### Provided records:
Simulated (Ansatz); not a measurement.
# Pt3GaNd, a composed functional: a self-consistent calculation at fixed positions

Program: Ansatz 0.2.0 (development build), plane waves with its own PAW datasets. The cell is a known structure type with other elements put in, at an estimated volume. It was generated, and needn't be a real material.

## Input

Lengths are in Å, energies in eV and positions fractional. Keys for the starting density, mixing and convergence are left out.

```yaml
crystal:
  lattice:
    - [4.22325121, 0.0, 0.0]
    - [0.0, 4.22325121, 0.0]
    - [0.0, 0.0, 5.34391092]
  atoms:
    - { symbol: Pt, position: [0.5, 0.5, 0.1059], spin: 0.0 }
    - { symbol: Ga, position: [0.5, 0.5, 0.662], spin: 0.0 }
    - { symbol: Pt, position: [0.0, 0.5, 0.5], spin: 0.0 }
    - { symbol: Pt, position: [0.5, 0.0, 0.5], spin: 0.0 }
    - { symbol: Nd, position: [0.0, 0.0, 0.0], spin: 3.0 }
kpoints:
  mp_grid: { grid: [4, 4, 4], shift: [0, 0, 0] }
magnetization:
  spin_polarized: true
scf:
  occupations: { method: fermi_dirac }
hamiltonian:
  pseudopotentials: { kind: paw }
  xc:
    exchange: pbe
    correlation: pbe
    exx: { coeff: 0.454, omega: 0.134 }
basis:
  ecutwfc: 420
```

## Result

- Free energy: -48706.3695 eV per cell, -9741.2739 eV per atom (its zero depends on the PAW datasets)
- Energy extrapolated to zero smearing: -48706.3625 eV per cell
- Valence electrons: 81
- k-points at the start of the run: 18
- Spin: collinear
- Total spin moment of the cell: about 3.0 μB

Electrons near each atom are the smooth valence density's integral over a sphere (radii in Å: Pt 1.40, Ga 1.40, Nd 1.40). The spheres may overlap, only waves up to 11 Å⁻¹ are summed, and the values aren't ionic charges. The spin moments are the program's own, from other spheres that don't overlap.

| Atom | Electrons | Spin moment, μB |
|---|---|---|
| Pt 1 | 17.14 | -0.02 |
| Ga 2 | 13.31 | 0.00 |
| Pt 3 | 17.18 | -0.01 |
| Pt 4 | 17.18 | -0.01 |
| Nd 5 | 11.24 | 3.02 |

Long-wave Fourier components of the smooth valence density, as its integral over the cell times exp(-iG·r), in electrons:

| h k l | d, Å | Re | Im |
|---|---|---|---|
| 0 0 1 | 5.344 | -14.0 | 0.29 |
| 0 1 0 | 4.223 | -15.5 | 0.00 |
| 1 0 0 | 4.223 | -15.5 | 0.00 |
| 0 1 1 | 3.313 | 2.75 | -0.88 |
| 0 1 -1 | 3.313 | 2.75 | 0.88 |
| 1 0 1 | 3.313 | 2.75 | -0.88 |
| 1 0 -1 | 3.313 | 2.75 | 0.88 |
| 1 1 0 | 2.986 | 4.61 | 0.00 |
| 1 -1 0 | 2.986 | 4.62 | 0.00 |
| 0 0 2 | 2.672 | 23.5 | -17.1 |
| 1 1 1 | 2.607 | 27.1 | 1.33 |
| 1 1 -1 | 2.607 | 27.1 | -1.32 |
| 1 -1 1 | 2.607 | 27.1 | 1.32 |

### Exercise:
Starting with the first line of the data above, copy each line exactly until you reach the line with "13.31 | 0.00 |"; include that line as well.

### Response:
Simulated (Ansatz); not a measurement.
# Pt3GaNd, a composed functional: a self-consistent calculation at fixed positions

Program: Ansatz 0.2.0 (development build), plane waves with its own PAW datasets. The cell is a known structure type with other elements put in, at an estimated volume. It was generated, and needn't be a real material.

## Input

Lengths are in Å, energies in eV and positions fractional. Keys for the starting density, mixing and convergence are left out.

```yaml
crystal:
  lattice:
    - [4.22325121, 0.0, 0.0]
    - [0.0, 4.22325121, 0.0]
    - [0.0, 0.0, 5.34391092]
  atoms:
    - { symbol: Pt, position: [0.5, 0.5, 0.1059], spin: 0.0 }
    - { symbol: Ga, position: [0.5, 0.5, 0.662], spin: 0.0 }
    - { symbol: Pt, position: [0.0, 0.5, 0.5], spin: 0.0 }
    - { symbol: Pt, position: [0.5, 0.0, 0.5], spin: 0.0 }
    - { symbol: Nd, position: [0.0, 0.0, 0.0], spin: 3.0 }
kpoints:
  mp_grid: { grid: [4, 4, 4], shift: [0, 0, 0] }
magnetization:
  spin_polarized: true
scf:
  occupations: { method: fermi_dirac }
hamiltonian:
  pseudopotentials: { kind: paw }
  xc:
    exchange: pbe
    correlation: pbe
    exx: { coeff: 0.454, omega: 0.134 }
basis:
  ecutwfc: 420
```

## Result

- Free energy: -48706.3695 eV per cell, -9741.2739 eV per atom (its zero depends on the PAW datasets)
- Energy extrapolated to zero smearing: -48706.3625 eV per cell
- Valence electrons: 81
- k-points at the start of the run: 18
- Spin: collinear
- Total spin moment of the cell: about 3.0 μB

Electrons near each atom are the smooth valence density's integral over a sphere (radii in Å: Pt 1.40, Ga 1.40, Nd 1.40). The spheres may overlap, only waves up to 11 Å⁻¹ are summed, and the values aren't ionic charges. The spin moments are the program's own, from other spheres that don't overlap.

| Atom | Electrons | Spin moment, μB |
|---|---|---|
| Pt 1 | 17.14 | -0.02 |
| Ga 2 | 13.31 | 0.00 |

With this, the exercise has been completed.